*-*-*

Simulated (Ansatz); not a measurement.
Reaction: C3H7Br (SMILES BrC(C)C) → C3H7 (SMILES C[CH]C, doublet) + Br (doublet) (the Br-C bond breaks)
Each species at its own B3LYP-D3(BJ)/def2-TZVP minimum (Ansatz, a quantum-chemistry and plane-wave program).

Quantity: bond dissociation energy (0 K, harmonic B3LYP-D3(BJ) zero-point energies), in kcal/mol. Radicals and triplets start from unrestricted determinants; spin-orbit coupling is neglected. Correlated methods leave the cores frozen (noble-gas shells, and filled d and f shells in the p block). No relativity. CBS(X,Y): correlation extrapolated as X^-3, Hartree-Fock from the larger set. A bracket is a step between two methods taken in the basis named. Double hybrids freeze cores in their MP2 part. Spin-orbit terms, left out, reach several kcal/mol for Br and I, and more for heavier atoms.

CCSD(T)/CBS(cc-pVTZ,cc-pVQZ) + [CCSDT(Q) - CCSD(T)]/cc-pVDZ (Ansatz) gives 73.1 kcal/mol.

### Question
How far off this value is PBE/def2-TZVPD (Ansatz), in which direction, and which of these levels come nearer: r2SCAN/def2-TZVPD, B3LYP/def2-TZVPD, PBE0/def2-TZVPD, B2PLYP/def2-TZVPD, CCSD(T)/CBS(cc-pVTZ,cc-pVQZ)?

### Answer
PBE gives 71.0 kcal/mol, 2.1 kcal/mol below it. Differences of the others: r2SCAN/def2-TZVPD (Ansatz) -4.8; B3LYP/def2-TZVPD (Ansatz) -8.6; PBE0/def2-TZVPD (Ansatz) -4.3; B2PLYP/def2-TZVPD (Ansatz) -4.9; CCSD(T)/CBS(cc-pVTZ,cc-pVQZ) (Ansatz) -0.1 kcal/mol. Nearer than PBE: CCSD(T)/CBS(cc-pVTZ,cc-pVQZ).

*-*-*

Exercise: Set down only the lines above that fall between the line holding "Reaction: C3H7Br (SMILES" and the line holding "Each species at", inclusive, keeping each exact.

Written answer:
Reaction: C3H7Br (SMILES BrC(C)C) → C3H7 (SMILES C[CH]C, doublet) + Br (doublet) (the Br-C bond breaks)
Each species at its own B3LYP-D3(BJ)/def2-TZVP minimum (Ansatz, a quantum-chemistry and plane-wave program).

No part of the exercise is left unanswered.